[EXERCISE DATA Boundary: Start]
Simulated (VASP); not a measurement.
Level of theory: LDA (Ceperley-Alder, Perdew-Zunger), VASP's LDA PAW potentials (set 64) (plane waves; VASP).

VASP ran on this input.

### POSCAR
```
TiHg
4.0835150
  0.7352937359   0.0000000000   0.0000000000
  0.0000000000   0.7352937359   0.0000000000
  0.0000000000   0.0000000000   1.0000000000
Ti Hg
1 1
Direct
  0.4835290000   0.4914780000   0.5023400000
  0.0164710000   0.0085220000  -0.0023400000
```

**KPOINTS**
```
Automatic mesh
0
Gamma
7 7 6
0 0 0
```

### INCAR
[EXERCISE DATA Boundary: End]

Write out the data above once more, exactly as it stands.

PROBLEM SOLUTION
Simulated (VASP); not a measurement.
Level of theory: LDA (Ceperley-Alder, Perdew-Zunger), VASP's LDA PAW potentials (set 64) (plane waves; VASP).

VASP ran on this input.

### POSCAR
```
TiHg
4.0835150
  0.7352937359   0.0000000000   0.0000000000
  0.0000000000   0.7352937359   0.0000000000
  0.0000000000   0.0000000000   1.0000000000
Ti Hg
1 1
Direct
  0.4835290000   0.4914780000   0.5023400000
  0.0164710000   0.0085220000  -0.0023400000
```

**KPOINTS**
```
Automatic mesh
0
Gamma
7 7 6
0 0 0
```

### INCAR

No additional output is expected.